◆ **Information given**
►

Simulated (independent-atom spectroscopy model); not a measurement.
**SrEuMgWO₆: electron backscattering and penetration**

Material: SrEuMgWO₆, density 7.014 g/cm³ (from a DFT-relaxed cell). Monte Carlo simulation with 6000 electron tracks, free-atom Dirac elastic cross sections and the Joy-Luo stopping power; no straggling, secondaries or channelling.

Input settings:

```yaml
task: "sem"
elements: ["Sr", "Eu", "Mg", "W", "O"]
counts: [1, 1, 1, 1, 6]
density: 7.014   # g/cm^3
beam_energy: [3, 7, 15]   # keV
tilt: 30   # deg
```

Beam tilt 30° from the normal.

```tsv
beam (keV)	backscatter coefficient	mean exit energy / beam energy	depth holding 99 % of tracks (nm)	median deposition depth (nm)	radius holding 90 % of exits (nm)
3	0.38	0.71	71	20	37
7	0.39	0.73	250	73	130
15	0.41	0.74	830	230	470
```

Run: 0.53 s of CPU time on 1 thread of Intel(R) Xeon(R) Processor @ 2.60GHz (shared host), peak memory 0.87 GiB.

◄

◆ **Brief**
Nothing in the entries may change. Retype them all.

◆ **Task solution**
Simulated (independent-atom spectroscopy model); not a measurement.
**SrEuMgWO₆: electron backscattering and penetration**

Material: SrEuMgWO₆, density 7.014 g/cm³ (from a DFT-relaxed cell). Monte Carlo simulation with 6000 electron tracks, free-atom Dirac elastic cross sections and the Joy-Luo stopping power; no straggling, secondaries or channelling.

Input settings:

```yaml
task: "sem"
elements: ["Sr", "Eu", "Mg", "W", "O"]
counts: [1, 1, 1, 1, 6]
density: 7.014   # g/cm^3
beam_energy: [3, 7, 15]   # keV
tilt: 30   # deg
```

Beam tilt 30° from the normal.

```tsv
beam (keV)	backscatter coefficient	mean exit energy / beam energy	depth holding 99 % of tracks (nm)	median deposition depth (nm)	radius holding 90 % of exits (nm)
3	0.38	0.71	71	20	37
7	0.39	0.73	250	73	130
15	0.41	0.74	830	230	470
```

Run: 0.53 s of CPU time on 1 thread of Intel(R) Xeon(R) Processor @ 2.60GHz (shared host), peak memory 0.87 GiB.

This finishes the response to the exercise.